Start of Block
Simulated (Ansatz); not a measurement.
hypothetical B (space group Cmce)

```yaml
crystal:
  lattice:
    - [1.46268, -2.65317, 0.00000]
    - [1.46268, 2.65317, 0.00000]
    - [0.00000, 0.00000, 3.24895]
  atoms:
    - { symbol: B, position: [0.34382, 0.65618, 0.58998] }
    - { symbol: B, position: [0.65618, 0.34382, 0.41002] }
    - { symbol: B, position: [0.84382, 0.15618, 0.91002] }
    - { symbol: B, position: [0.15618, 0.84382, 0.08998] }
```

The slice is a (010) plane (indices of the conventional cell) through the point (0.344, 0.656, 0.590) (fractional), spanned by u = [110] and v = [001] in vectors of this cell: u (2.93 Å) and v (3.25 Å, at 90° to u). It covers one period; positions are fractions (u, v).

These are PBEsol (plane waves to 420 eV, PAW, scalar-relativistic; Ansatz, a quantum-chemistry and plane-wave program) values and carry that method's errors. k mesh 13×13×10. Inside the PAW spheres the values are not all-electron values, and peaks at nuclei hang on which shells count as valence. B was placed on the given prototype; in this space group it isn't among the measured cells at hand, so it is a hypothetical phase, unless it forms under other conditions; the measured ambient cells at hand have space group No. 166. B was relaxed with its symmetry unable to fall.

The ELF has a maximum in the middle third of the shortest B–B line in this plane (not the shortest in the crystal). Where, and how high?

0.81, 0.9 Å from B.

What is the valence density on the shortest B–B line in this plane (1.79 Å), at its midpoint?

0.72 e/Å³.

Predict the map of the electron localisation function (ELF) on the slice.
End of Block

**REQUIREMENT:** Set the material down exactly as written, starting at its first line. The line containing "The slice is" is the last one to include.

**WORKED SOLUTION:**
Simulated (Ansatz); not a measurement.
hypothetical B (space group Cmce)

```yaml
crystal:
  lattice:
    - [1.46268, -2.65317, 0.00000]
    - [1.46268, 2.65317, 0.00000]
    - [0.00000, 0.00000, 3.24895]
  atoms:
    - { symbol: B, position: [0.34382, 0.65618, 0.58998] }
    - { symbol: B, position: [0.65618, 0.34382, 0.41002] }
    - { symbol: B, position: [0.84382, 0.15618, 0.91002] }
    - { symbol: B, position: [0.15618, 0.84382, 0.08998] }
```

The slice is a (010) plane (indices of the conventional cell) through the point (0.344, 0.656, 0.590) (fractional), spanned by u = [110] and v = [001] in vectors of this cell: u (2.93 Å) and v (3.25 Å, at 90° to u). It covers one period; positions are fractions (u, v).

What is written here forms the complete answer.